* Provided information *
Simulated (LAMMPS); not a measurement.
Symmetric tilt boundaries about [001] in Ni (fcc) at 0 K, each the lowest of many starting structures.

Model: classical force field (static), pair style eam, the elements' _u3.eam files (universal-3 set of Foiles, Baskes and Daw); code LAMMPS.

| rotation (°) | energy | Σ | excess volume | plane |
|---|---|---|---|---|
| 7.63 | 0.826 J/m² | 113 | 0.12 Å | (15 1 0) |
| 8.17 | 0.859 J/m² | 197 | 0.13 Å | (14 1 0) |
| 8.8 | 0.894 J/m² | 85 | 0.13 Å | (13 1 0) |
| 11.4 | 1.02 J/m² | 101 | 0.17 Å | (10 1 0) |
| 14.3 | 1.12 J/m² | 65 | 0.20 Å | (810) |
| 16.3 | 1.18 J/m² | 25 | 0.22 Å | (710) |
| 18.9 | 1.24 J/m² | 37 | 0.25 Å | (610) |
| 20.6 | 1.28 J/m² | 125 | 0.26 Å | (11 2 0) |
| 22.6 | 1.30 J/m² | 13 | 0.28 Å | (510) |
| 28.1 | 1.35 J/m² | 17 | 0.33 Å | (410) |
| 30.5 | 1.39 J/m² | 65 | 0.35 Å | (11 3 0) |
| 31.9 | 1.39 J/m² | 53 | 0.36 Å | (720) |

* Brief *
From the line that has "volume | plane |" through the line that has "Å | (11 3 0) |", copy every line exactly as it appears above, and leave out all others.

* Exercise answer *
| rotation (°) | energy | Σ | excess volume | plane |
|---|---|---|---|---|
| 7.63 | 0.826 J/m² | 113 | 0.12 Å | (15 1 0) |
| 8.17 | 0.859 J/m² | 197 | 0.13 Å | (14 1 0) |
| 8.8 | 0.894 J/m² | 85 | 0.13 Å | (13 1 0) |
| 11.4 | 1.02 J/m² | 101 | 0.17 Å | (10 1 0) |
| 14.3 | 1.12 J/m² | 65 | 0.20 Å | (810) |
| 16.3 | 1.18 J/m² | 25 | 0.22 Å | (710) |
| 18.9 | 1.24 J/m² | 37 | 0.25 Å | (610) |
| 20.6 | 1.28 J/m² | 125 | 0.26 Å | (11 2 0) |
| 22.6 | 1.30 J/m² | 13 | 0.28 Å | (510) |
| 28.1 | 1.35 J/m² | 17 | 0.33 Å | (410) |
| 30.5 | 1.39 J/m² | 65 | 0.35 Å | (11 3 0) |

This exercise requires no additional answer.